**ACTION ITEM:**
The records beneath should be restated word for word.

**GIVEN ENTRIES:**
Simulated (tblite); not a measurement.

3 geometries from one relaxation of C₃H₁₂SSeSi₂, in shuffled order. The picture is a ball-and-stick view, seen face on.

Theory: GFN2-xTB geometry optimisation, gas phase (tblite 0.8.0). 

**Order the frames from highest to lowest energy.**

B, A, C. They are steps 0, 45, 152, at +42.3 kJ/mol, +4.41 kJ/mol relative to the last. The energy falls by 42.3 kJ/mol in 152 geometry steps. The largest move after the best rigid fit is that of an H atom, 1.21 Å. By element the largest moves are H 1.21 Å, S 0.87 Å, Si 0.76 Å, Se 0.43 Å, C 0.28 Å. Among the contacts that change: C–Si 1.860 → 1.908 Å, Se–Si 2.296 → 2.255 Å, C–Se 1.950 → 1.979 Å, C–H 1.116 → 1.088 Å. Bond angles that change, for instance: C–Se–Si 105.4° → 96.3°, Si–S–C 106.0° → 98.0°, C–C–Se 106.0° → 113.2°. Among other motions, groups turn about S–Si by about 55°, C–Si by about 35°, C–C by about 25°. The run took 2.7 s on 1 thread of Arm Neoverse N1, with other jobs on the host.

**TASK RESULT:**
Simulated (tblite); not a measurement.

3 geometries from one relaxation of C₃H₁₂SSeSi₂, in shuffled order. The picture is a ball-and-stick view, seen face on.

Theory: GFN2-xTB geometry optimisation, gas phase (tblite 0.8.0). 

**Order the frames from highest to lowest energy.**

B, A, C. They are steps 0, 45, 152, at +42.3 kJ/mol, +4.41 kJ/mol relative to the last. The energy falls by 42.3 kJ/mol in 152 geometry steps. The largest move after the best rigid fit is that of an H atom, 1.21 Å. By element the largest moves are H 1.21 Å, S 0.87 Å, Si 0.76 Å, Se 0.43 Å, C 0.28 Å. Among the contacts that change: C–Si 1.860 → 1.908 Å, Se–Si 2.296 → 2.255 Å, C–Se 1.950 → 1.979 Å, C–H 1.116 → 1.088 Å. Bond angles that change, for instance: C–Se–Si 105.4° → 96.3°, Si–S–C 106.0° → 98.0°, C–C–Se 106.0° → 113.2°. Among other motions, groups turn about S–Si by about 55°, C–Si by about 35°, C–C by about 25°. The run took 2.7 s on 1 thread of Arm Neoverse N1, with other jobs on the host.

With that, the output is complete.